━━━

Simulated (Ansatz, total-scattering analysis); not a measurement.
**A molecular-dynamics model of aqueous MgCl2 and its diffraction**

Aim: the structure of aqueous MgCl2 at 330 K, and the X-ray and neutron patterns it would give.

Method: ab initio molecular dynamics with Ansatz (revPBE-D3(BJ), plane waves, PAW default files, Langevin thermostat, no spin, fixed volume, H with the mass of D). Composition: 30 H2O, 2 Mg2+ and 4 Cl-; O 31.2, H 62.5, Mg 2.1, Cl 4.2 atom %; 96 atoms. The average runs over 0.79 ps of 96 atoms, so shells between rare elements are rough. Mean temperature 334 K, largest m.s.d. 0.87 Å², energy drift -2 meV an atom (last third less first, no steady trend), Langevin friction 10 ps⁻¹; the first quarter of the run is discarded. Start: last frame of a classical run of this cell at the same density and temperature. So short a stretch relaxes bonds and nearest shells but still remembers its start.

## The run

━━━

*Activity*. Everything from the first line of the data through the line holding "Aim: the structure" should be output exactly, and no other lines.

*Worked solution*.
Simulated (Ansatz, total-scattering analysis); not a measurement.
**A molecular-dynamics model of aqueous MgCl2 and its diffraction**

Aim: the structure of aqueous MgCl2 at 330 K, and the X-ray and neutron patterns it would give.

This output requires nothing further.